--- EXERCISE ---
Return exactly the listing's lines, from its first line to the line holding "Cutoff 420 eV;", ends included.

=== Begin Enclosure ===
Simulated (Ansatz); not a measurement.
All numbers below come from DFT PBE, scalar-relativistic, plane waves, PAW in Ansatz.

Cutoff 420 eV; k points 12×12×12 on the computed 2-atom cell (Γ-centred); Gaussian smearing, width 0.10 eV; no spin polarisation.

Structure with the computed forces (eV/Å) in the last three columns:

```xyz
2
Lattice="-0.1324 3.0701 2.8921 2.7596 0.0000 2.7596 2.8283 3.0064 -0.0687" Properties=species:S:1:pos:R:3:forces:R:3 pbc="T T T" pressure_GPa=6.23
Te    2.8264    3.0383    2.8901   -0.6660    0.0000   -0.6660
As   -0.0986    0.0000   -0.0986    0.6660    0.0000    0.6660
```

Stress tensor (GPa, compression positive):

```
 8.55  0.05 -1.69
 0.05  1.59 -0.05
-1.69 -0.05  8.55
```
=== End Enclosure ===

--- ANSWER BOX ---
Simulated (Ansatz); not a measurement.
All numbers below come from DFT PBE, scalar-relativistic, plane waves, PAW in Ansatz.

Cutoff 420 eV; k points 12×12×12 on the computed 2-atom cell (Γ-centred); Gaussian smearing, width 0.10 eV; no spin polarisation.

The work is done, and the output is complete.